- _BRIEF_: Word for word, repeat each of the records below.

=== SOURCE DATA ===

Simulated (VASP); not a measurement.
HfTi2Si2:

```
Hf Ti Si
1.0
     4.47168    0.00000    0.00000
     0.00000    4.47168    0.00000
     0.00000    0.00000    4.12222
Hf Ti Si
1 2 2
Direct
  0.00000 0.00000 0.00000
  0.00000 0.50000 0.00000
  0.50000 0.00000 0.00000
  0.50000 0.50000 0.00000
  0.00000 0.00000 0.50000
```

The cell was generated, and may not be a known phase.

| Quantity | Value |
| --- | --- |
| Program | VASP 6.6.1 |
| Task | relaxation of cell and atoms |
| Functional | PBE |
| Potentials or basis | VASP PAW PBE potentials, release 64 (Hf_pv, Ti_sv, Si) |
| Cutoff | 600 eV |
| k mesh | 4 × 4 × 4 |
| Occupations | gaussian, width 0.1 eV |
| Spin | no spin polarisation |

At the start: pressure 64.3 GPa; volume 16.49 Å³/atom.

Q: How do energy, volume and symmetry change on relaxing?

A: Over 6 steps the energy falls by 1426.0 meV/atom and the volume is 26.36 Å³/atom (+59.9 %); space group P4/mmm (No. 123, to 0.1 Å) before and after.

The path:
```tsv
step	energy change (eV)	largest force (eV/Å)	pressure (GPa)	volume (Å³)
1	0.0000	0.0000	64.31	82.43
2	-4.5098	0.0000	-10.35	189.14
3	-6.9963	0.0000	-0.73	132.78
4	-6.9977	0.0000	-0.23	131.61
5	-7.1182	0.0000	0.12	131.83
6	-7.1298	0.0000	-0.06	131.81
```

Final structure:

===

- _WORKED SOLUTION_:
Simulated (VASP); not a measurement.
HfTi2Si2:

```
Hf Ti Si
1.0
     4.47168    0.00000    0.00000
     0.00000    4.47168    0.00000
     0.00000    0.00000    4.12222
Hf Ti Si
1 2 2
Direct
  0.00000 0.00000 0.00000
  0.00000 0.50000 0.00000
  0.50000 0.00000 0.00000
  0.50000 0.50000 0.00000
  0.00000 0.00000 0.50000
```

The cell was generated, and may not be a known phase.

| Quantity | Value |
| --- | --- |
| Program | VASP 6.6.1 |
| Task | relaxation of cell and atoms |
| Functional | PBE |
| Potentials or basis | VASP PAW PBE potentials, release 64 (Hf_pv, Ti_sv, Si) |
| Cutoff | 600 eV |
| k mesh | 4 × 4 × 4 |
| Occupations | gaussian, width 0.1 eV |
| Spin | no spin polarisation |

At the start: pressure 64.3 GPa; volume 16.49 Å³/atom.

Q: How do energy, volume and symmetry change on relaxing?

A: Over 6 steps the energy falls by 1426.0 meV/atom and the volume is 26.36 Å³/atom (+59.9 %); space group P4/mmm (No. 123, to 0.1 Å) before and after.

The path:
```tsv
step	energy change (eV)	largest force (eV/Å)	pressure (GPa)	volume (Å³)
1	0.0000	0.0000	64.31	82.43
2	-4.5098	0.0000	-10.35	189.14
3	-6.9963	0.0000	-0.73	132.78
4	-6.9977	0.0000	-0.23	131.61
5	-7.1182	0.0000	0.12	131.83
6	-7.1298	0.0000	-0.06	131.81
```

Final structure:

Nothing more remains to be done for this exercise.